* **Dataset entries**
--- START ---

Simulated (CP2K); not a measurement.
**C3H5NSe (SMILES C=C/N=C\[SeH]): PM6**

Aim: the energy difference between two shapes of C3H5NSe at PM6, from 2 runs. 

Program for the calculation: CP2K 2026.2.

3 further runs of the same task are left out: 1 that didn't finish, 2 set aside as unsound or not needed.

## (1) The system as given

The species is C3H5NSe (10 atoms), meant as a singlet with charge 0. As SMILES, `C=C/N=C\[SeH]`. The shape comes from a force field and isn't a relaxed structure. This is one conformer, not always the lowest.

--- END ---

* **Exercise**
Would you restate the records word for word?

* **Your solution**
Simulated (CP2K); not a measurement.
**C3H5NSe (SMILES C=C/N=C\[SeH]): PM6**

Aim: the energy difference between two shapes of C3H5NSe at PM6, from 2 runs. 

Program for the calculation: CP2K 2026.2.

3 further runs of the same task are left out: 1 that didn't finish, 2 set aside as unsound or not needed.

## (1) The system as given

The species is C3H5NSe (10 atoms), meant as a singlet with charge 0. As SMILES, `C=C/N=C\[SeH]`. The shape comes from a force field and isn't a relaxed structure. This is one conformer, not always the lowest.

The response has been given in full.